- Opening Delimiter -

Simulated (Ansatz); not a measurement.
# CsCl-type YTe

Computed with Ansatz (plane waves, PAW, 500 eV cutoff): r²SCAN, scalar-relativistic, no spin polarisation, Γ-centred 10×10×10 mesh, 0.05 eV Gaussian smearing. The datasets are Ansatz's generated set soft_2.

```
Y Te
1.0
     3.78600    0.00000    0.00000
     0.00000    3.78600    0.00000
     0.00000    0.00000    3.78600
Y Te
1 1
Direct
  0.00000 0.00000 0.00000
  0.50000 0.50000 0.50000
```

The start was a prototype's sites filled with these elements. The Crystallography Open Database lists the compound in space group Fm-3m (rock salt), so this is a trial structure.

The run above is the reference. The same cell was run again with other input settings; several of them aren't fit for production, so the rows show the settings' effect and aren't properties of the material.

- Closing Delimiter -

■ **BRIEF**:
The whole listing above is to be restated word for word.

■ **TASK RESULT**:
Simulated (Ansatz); not a measurement.
# CsCl-type YTe

Computed with Ansatz (plane waves, PAW, 500 eV cutoff): r²SCAN, scalar-relativistic, no spin polarisation, Γ-centred 10×10×10 mesh, 0.05 eV Gaussian smearing. The datasets are Ansatz's generated set soft_2.

```
Y Te
1.0
     3.78600    0.00000    0.00000
     0.00000    3.78600    0.00000
     0.00000    0.00000    3.78600
Y Te
1 1
Direct
  0.00000 0.00000 0.00000
  0.50000 0.50000 0.50000
```

The start was a prototype's sites filled with these elements. The Crystallography Open Database lists the compound in space group Fm-3m (rock salt), so this is a trial structure.

The run above is the reference. The same cell was run again with other input settings; several of them aren't fit for production, so the rows show the settings' effect and aren't properties of the material.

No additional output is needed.